==== Extracted data

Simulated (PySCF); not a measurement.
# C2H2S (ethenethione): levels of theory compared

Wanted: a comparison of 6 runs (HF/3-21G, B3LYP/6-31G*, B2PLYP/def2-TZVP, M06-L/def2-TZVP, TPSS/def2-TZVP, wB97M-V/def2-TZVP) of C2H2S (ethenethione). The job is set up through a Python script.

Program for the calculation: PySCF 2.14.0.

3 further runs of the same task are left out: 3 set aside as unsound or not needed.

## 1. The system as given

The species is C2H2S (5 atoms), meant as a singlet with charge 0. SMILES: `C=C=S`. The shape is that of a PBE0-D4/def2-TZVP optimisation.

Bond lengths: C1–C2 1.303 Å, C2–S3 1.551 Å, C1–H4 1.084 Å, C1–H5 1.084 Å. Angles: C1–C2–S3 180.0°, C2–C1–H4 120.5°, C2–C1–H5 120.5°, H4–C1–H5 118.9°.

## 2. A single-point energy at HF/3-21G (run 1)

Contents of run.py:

========

The response must consist solely of the lines from the top of the records through the line holding "## 2. A single-point", copied word for word.

Simulated (PySCF); not a measurement.
# C2H2S (ethenethione): levels of theory compared

Wanted: a comparison of 6 runs (HF/3-21G, B3LYP/6-31G*, B2PLYP/def2-TZVP, M06-L/def2-TZVP, TPSS/def2-TZVP, wB97M-V/def2-TZVP) of C2H2S (ethenethione). The job is set up through a Python script.

Program for the calculation: PySCF 2.14.0.

3 further runs of the same task are left out: 3 set aside as unsound or not needed.

## 1. The system as given

The species is C2H2S (5 atoms), meant as a singlet with charge 0. SMILES: `C=C=S`. The shape is that of a PBE0-D4/def2-TZVP optimisation.

Bond lengths: C1–C2 1.303 Å, C2–S3 1.551 Å, C1–H4 1.084 Å, C1–H5 1.084 Å. Angles: C1–C2–S3 180.0°, C2–C1–H4 120.5°, C2–C1–H5 120.5°, H4–C1–H5 118.9°.

## 2. A single-point energy at HF/3-21G (run 1)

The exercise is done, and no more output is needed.